━━━━━━
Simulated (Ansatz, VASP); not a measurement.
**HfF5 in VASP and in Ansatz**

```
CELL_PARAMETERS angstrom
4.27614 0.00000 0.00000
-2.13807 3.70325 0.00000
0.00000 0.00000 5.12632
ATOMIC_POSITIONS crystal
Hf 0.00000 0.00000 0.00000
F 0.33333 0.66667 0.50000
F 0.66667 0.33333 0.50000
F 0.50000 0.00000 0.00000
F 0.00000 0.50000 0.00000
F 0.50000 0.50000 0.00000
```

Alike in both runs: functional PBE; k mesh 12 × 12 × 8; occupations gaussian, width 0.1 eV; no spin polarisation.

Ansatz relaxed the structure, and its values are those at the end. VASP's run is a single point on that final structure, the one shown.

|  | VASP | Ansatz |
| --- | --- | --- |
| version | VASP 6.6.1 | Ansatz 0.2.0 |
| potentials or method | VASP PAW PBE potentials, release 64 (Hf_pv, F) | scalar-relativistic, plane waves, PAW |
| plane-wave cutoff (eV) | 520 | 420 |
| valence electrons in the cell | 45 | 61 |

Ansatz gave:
━━━━━━

--- ACTIVITY ---
All entries above should be duplicated exactly, none omitted.

--- RESPONSE AREA ---
Simulated (Ansatz, VASP); not a measurement.
**HfF5 in VASP and in Ansatz**

```
CELL_PARAMETERS angstrom
4.27614 0.00000 0.00000
-2.13807 3.70325 0.00000
0.00000 0.00000 5.12632
ATOMIC_POSITIONS crystal
Hf 0.00000 0.00000 0.00000
F 0.33333 0.66667 0.50000
F 0.66667 0.33333 0.50000
F 0.50000 0.00000 0.00000
F 0.00000 0.50000 0.00000
F 0.50000 0.50000 0.00000
```

Alike in both runs: functional PBE; k mesh 12 × 12 × 8; occupations gaussian, width 0.1 eV; no spin polarisation.

Ansatz relaxed the structure, and its values are those at the end. VASP's run is a single point on that final structure, the one shown.

|  | VASP | Ansatz |
| --- | --- | --- |
| version | VASP 6.6.1 | Ansatz 0.2.0 |
| potentials or method | VASP PAW PBE potentials, release 64 (Hf_pv, F) | scalar-relativistic, plane waves, PAW |
| plane-wave cutoff (eV) | 520 | 420 |
| valence electrons in the cell | 45 | 61 |

Ansatz gave:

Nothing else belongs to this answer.